RECORDED INFORMATION
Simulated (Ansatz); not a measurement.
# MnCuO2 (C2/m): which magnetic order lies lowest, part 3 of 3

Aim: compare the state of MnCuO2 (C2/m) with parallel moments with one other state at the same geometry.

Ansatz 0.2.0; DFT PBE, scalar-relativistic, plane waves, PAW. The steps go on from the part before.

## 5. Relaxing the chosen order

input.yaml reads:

REQUIREMENT
Everything in the material above is to be copied exactly.

EXERCISE OUTPUT
Simulated (Ansatz); not a measurement.
# MnCuO2 (C2/m): which magnetic order lies lowest, part 3 of 3

Aim: compare the state of MnCuO2 (C2/m) with parallel moments with one other state at the same geometry.

Ansatz 0.2.0; DFT PBE, scalar-relativistic, plane waves, PAW. The steps go on from the part before.

## 5. Relaxing the chosen order

input.yaml reads:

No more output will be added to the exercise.